DATA EXTRACTS:
* * * * *

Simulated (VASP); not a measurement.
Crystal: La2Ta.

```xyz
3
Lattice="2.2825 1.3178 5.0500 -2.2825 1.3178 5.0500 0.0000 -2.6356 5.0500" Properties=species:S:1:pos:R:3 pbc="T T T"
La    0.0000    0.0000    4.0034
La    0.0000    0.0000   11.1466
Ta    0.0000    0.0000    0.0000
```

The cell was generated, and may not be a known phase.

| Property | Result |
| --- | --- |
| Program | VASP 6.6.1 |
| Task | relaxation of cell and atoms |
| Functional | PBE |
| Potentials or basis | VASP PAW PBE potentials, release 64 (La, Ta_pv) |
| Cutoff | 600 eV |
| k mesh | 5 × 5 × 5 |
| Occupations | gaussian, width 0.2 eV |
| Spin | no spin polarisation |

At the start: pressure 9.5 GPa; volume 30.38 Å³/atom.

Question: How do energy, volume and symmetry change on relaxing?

* * * * *

The answer must be the full listing, copied exactly.

Simulated (VASP); not a measurement.
Crystal: La2Ta.

```xyz
3
Lattice="2.2825 1.3178 5.0500 -2.2825 1.3178 5.0500 0.0000 -2.6356 5.0500" Properties=species:S:1:pos:R:3 pbc="T T T"
La    0.0000    0.0000    4.0034
La    0.0000    0.0000   11.1466
Ta    0.0000    0.0000    0.0000
```

The cell was generated, and may not be a known phase.

| Property | Result |
| --- | --- |
| Program | VASP 6.6.1 |
| Task | relaxation of cell and atoms |
| Functional | PBE |
| Potentials or basis | VASP PAW PBE potentials, release 64 (La, Ta_pv) |
| Cutoff | 600 eV |
| k mesh | 5 × 5 × 5 |
| Occupations | gaussian, width 0.2 eV |
| Spin | no spin polarisation |

At the start: pressure 9.5 GPa; volume 30.38 Å³/atom.

Question: How do energy, volume and symmetry change on relaxing?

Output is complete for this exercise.